::: Extracted data
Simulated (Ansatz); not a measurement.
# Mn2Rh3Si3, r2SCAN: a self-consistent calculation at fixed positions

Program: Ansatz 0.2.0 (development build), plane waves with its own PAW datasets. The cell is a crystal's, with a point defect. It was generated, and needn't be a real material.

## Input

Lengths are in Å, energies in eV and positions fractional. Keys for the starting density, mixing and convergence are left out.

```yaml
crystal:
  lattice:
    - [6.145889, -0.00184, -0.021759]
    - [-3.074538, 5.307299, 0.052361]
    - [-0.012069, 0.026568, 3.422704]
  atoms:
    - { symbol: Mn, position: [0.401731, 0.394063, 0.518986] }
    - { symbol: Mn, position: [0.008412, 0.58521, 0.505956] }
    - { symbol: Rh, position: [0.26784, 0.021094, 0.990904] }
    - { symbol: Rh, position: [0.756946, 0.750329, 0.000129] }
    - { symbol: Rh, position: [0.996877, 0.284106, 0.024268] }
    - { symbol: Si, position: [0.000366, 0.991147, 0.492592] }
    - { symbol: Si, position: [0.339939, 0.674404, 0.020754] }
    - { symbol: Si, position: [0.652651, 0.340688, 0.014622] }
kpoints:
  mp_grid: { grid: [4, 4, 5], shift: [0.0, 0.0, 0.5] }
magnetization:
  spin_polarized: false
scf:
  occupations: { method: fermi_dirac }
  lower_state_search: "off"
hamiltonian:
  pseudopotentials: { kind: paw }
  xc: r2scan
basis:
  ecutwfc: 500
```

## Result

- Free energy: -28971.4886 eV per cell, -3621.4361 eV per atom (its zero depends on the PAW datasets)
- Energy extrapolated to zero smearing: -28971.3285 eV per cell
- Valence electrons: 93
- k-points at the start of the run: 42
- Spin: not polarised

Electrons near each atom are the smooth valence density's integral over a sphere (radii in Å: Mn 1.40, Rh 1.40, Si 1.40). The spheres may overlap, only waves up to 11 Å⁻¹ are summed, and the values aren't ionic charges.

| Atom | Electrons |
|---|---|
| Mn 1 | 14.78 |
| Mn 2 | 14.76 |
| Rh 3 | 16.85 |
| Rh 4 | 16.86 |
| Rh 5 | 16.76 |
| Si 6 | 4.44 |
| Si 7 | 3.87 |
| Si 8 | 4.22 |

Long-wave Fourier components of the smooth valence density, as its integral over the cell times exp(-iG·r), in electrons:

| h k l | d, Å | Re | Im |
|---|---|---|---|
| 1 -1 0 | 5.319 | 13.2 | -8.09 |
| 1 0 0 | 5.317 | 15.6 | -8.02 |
::::::

Brief: Exactly as written, reproduce the lines of the data above from the first line through the line where "- Spin: not polarised" appears.

Task result:
Simulated (Ansatz); not a measurement.
# Mn2Rh3Si3, r2SCAN: a self-consistent calculation at fixed positions

Program: Ansatz 0.2.0 (development build), plane waves with its own PAW datasets. The cell is a crystal's, with a point defect. It was generated, and needn't be a real material.

## Input

Lengths are in Å, energies in eV and positions fractional. Keys for the starting density, mixing and convergence are left out.

```yaml
crystal:
  lattice:
    - [6.145889, -0.00184, -0.021759]
    - [-3.074538, 5.307299, 0.052361]
    - [-0.012069, 0.026568, 3.422704]
  atoms:
    - { symbol: Mn, position: [0.401731, 0.394063, 0.518986] }
    - { symbol: Mn, position: [0.008412, 0.58521, 0.505956] }
    - { symbol: Rh, position: [0.26784, 0.021094, 0.990904] }
    - { symbol: Rh, position: [0.756946, 0.750329, 0.000129] }
    - { symbol: Rh, position: [0.996877, 0.284106, 0.024268] }
    - { symbol: Si, position: [0.000366, 0.991147, 0.492592] }
    - { symbol: Si, position: [0.339939, 0.674404, 0.020754] }
    - { symbol: Si, position: [0.652651, 0.340688, 0.014622] }
kpoints:
  mp_grid: { grid: [4, 4, 5], shift: [0.0, 0.0, 0.5] }
magnetization:
  spin_polarized: false
scf:
  occupations: { method: fermi_dirac }
  lower_state_search: "off"
hamiltonian:
  pseudopotentials: { kind: paw }
  xc: r2scan
basis:
  ecutwfc: 500
```

## Result

- Free energy: -28971.4886 eV per cell, -3621.4361 eV per atom (its zero depends on the PAW datasets)
- Energy extrapolated to zero smearing: -28971.3285 eV per cell
- Valence electrons: 93
- k-points at the start of the run: 42
- Spin: not polarised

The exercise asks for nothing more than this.